_WORK TASK_
Repeat only the lines running from the beginning of the material through the line that contains "Computed with Elk".

_RECORDED DATA_
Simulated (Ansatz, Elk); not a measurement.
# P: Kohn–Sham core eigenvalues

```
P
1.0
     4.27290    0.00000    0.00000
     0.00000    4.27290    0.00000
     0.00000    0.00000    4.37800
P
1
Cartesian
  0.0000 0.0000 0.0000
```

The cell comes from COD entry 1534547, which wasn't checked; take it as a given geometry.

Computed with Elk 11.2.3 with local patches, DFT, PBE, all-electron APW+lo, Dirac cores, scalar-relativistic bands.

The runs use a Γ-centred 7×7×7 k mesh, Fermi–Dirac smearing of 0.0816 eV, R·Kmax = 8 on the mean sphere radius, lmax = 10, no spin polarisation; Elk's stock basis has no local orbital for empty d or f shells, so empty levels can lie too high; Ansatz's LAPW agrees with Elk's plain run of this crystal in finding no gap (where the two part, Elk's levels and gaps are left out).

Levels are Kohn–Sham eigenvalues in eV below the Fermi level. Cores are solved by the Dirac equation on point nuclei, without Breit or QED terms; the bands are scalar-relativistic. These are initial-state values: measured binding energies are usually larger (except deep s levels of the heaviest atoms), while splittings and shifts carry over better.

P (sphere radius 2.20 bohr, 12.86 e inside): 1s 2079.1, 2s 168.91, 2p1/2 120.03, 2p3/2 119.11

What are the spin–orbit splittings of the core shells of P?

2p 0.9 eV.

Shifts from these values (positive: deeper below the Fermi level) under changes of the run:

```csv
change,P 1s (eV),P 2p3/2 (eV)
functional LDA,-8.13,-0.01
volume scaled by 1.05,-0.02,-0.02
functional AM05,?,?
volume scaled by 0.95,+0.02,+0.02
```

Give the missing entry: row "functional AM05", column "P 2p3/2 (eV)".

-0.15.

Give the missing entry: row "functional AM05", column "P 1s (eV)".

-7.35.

_EXERCISE OUTPUT_
Simulated (Ansatz, Elk); not a measurement.
# P: Kohn–Sham core eigenvalues

```
P
1.0
     4.27290    0.00000    0.00000
     0.00000    4.27290    0.00000
     0.00000    0.00000    4.37800
P
1
Cartesian
  0.0000 0.0000 0.0000
```

The cell comes from COD entry 1534547, which wasn't checked; take it as a given geometry.

Computed with Elk 11.2.3 with local patches, DFT, PBE, all-electron APW+lo, Dirac cores, scalar-relativistic bands.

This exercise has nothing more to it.